Task item
Starting at the top of the entries below, set down each line exactly as written, and stop after the line containing "So far, largest".

Data shown
⟨

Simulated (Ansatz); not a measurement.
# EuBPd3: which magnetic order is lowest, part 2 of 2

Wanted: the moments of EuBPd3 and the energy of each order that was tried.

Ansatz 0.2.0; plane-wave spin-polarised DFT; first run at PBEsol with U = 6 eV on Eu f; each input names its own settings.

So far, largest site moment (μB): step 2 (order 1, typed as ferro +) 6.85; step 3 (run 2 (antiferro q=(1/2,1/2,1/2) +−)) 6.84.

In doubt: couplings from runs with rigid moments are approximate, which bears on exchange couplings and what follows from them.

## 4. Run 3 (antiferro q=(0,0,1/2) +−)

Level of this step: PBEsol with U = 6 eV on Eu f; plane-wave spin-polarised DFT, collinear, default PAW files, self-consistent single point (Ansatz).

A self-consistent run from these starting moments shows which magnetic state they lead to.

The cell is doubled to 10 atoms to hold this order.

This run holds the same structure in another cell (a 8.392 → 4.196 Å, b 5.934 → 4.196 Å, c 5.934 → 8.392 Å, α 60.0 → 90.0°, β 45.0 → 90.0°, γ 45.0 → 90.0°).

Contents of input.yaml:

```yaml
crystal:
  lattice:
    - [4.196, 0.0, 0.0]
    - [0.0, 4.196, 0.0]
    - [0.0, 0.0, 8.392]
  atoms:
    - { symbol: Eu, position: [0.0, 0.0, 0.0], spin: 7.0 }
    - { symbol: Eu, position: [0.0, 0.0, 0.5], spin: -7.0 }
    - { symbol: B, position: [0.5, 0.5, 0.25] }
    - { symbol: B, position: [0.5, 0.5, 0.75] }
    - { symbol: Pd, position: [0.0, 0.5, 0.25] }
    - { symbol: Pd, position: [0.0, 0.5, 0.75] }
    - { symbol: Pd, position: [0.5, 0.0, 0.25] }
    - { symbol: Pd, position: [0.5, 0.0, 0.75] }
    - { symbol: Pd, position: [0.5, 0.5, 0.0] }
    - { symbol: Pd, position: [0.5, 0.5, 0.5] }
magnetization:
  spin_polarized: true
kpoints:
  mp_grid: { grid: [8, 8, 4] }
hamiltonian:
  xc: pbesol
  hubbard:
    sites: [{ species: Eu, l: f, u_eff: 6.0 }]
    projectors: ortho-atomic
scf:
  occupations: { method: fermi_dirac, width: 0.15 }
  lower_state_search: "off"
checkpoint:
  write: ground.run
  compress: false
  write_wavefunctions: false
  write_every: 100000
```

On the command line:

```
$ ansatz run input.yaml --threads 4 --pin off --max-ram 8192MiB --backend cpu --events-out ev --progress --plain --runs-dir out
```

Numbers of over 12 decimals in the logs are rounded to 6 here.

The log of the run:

⟩

Exercise response
Simulated (Ansatz); not a measurement.
# EuBPd3: which magnetic order is lowest, part 2 of 2

Wanted: the moments of EuBPd3 and the energy of each order that was tried.

Ansatz 0.2.0; plane-wave spin-polarised DFT; first run at PBEsol with U = 6 eV on Eu f; each input names its own settings.

So far, largest site moment (μB): step 2 (order 1, typed as ferro +) 6.85; step 3 (run 2 (antiferro q=(1/2,1/2,1/2) +−)) 6.84.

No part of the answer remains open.